## [Work task]
Retype the material exactly, ending with the line containing "The calculation used".

#### Stored data

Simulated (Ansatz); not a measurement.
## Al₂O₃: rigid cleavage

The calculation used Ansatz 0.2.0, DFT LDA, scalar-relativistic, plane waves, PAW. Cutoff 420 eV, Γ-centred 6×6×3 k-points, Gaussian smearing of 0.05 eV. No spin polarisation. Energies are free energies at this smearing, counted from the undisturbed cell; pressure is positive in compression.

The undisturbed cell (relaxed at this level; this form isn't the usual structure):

########

## [Reply]
Simulated (Ansatz); not a measurement.
## Al₂O₃: rigid cleavage

The calculation used Ansatz 0.2.0, DFT LDA, scalar-relativistic, plane waves, PAW. Cutoff 420 eV, Γ-centred 6×6×3 k-points, Gaussian smearing of 0.05 eV. No spin polarisation. Energies are free energies at this smearing, counted from the undisturbed cell; pressure is positive in compression.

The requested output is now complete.